- Opening Delimiter -
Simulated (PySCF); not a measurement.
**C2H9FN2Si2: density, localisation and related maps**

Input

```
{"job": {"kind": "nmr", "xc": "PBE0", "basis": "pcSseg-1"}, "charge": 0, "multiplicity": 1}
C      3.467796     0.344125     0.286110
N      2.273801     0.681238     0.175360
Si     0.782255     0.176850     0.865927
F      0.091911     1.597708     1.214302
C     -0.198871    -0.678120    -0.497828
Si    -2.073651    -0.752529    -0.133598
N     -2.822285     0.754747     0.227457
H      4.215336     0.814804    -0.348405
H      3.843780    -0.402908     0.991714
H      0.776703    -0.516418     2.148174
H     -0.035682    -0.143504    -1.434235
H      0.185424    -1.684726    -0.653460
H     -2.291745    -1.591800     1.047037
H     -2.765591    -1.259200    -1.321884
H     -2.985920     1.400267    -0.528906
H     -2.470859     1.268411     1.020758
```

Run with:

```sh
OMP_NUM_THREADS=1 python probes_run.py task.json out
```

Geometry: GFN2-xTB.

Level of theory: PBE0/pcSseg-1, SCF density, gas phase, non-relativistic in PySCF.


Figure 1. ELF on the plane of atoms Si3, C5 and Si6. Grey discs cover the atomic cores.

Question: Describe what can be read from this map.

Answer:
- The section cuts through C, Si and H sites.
- Closing Delimiter -

An exact transcription of the lines from the start of the listing through the line bearing "Figure 1. ELF" is the whole answer.

**Written response**
Simulated (PySCF); not a measurement.
**C2H9FN2Si2: density, localisation and related maps**

Input

```
{"job": {"kind": "nmr", "xc": "PBE0", "basis": "pcSseg-1"}, "charge": 0, "multiplicity": 1}
C      3.467796     0.344125     0.286110
N      2.273801     0.681238     0.175360
Si     0.782255     0.176850     0.865927
F      0.091911     1.597708     1.214302
C     -0.198871    -0.678120    -0.497828
Si    -2.073651    -0.752529    -0.133598
N     -2.822285     0.754747     0.227457
H      4.215336     0.814804    -0.348405
H      3.843780    -0.402908     0.991714
H      0.776703    -0.516418     2.148174
H     -0.035682    -0.143504    -1.434235
H      0.185424    -1.684726    -0.653460
H     -2.291745    -1.591800     1.047037
H     -2.765591    -1.259200    -1.321884
H     -2.985920     1.400267    -0.528906
H     -2.470859     1.268411     1.020758
```

Run with:

```sh
OMP_NUM_THREADS=1 python probes_run.py task.json out
```

Geometry: GFN2-xTB.

Level of theory: PBE0/pcSseg-1, SCF density, gas phase, non-relativistic in PySCF.


Figure 1. ELF on the plane of atoms Si3, C5 and Si6. Grey discs cover the atomic cores.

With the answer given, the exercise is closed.